--- START ---

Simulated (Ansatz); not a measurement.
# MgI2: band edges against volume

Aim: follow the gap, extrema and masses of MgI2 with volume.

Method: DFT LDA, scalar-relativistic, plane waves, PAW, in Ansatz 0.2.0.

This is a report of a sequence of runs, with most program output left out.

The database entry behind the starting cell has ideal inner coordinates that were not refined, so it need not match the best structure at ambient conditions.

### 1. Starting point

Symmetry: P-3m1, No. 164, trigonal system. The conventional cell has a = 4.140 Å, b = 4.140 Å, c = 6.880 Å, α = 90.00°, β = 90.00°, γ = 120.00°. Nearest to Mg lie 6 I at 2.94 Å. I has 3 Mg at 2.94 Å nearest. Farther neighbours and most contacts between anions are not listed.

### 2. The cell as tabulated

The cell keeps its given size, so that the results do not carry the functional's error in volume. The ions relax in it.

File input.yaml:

--- END ---

- Work task -
For the listing above, print only the lines starting at the line containing "### 2. The cell as tabulated" and ending at the line containing "The cell keeps", exactly, both included.

- Task result -
### 2. The cell as tabulated

The cell keeps its given size, so that the results do not carry the functional's error in volume. The ions relax in it.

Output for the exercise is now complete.